**** Data shown

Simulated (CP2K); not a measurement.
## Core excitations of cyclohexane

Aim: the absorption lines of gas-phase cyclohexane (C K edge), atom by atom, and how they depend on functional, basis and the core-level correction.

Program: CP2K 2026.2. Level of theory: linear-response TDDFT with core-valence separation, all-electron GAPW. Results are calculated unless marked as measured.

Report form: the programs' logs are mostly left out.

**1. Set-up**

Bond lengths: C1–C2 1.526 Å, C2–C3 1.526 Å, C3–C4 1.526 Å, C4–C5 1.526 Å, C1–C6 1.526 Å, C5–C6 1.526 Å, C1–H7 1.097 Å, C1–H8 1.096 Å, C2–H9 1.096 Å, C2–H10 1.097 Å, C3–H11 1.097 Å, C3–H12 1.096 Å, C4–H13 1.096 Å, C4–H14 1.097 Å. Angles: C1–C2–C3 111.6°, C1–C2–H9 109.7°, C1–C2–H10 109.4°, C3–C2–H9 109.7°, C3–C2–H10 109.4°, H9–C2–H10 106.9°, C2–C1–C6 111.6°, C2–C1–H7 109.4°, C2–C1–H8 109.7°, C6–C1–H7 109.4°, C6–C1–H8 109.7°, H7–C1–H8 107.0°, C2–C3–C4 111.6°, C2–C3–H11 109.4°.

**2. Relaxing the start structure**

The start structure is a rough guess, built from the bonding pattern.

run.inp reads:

********

Requirement
Return, unchanged, the run of lines above that opens with the line containing "the start structure**" and closes with the line containing "The start structure is". Include both.

Written reply
**2. Relaxing the start structure**

The start structure is a rough guess, built from the bonding pattern.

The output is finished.